___
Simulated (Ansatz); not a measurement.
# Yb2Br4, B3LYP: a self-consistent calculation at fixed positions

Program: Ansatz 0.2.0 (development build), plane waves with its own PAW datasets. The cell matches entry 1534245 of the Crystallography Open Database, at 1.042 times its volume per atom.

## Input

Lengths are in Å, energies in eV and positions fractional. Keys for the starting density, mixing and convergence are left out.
___

== Activity ==
With no line omitted, copy all the data exactly.

== Solution ==
Simulated (Ansatz); not a measurement.
# Yb2Br4, B3LYP: a self-consistent calculation at fixed positions

Program: Ansatz 0.2.0 (development build), plane waves with its own PAW datasets. The cell matches entry 1534245 of the Crystallography Open Database, at 1.042 times its volume per atom.

## Input

Lengths are in Å, energies in eV and positions fractional. Keys for the starting density, mixing and convergence are left out.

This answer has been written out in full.